++++++++

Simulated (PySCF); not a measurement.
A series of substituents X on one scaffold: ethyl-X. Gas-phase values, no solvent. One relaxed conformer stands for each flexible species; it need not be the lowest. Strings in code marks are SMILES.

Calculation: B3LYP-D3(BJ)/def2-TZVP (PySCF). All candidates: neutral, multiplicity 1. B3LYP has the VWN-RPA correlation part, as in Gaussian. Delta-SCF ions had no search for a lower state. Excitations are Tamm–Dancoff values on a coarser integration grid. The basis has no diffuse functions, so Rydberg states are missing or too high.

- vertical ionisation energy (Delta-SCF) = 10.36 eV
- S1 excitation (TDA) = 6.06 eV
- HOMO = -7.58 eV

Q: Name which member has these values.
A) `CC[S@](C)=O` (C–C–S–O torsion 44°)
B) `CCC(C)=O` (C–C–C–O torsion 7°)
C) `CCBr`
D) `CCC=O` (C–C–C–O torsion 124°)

++++++++

Exercise => What is wanted is every line from the first line of the entries through the line that contains "A series of", given again exactly.

Solution =>
Simulated (PySCF); not a measurement.
A series of substituents X on one scaffold: ethyl-X. Gas-phase values, no solvent. One relaxed conformer stands for each flexible species; it need not be the lowest. Strings in code marks are SMILES.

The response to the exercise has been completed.